---*---
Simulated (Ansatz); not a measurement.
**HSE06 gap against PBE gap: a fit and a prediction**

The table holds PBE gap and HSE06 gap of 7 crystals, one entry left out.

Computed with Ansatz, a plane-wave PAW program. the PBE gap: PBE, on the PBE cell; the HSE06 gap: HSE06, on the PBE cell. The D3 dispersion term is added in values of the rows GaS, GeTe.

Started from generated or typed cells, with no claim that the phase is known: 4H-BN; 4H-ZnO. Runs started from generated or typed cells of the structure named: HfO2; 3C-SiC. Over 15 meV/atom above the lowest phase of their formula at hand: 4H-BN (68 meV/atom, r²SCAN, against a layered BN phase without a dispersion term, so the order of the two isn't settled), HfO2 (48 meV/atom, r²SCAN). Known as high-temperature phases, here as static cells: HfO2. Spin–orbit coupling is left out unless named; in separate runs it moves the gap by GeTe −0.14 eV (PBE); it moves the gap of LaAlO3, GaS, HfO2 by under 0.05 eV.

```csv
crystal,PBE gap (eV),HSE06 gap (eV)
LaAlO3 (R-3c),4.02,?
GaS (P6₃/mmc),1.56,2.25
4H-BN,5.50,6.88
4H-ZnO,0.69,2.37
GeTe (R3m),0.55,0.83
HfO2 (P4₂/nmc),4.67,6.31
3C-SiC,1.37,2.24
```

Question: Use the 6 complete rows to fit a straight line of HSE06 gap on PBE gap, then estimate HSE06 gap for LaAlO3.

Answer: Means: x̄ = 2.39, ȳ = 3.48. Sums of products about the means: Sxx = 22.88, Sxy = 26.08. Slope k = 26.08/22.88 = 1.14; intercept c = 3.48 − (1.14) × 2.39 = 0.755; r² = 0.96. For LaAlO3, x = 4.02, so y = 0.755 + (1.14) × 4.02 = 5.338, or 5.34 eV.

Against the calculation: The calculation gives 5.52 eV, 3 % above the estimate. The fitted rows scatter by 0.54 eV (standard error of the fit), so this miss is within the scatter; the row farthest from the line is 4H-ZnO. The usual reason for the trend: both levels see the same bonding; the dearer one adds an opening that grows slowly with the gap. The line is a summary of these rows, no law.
---*---

◆ Task item ◆
Given the records above, restate word for word only the lines starting at the one with "Question: Use the" and ending at the one with "Answer: Means: x̄".

◆ Exercise solution ◆
Question: Use the 6 complete rows to fit a straight line of HSE06 gap on PBE gap, then estimate HSE06 gap for LaAlO3.

Answer: Means: x̄ = 2.39, ȳ = 3.48. Sums of products about the means: Sxx = 22.88, Sxy = 26.08. Slope k = 26.08/22.88 = 1.14; intercept c = 3.48 − (1.14) × 2.39 = 0.755; r² = 0.96. For LaAlO3, x = 4.02, so y = 0.755 + (1.14) × 4.02 = 5.338, or 5.34 eV.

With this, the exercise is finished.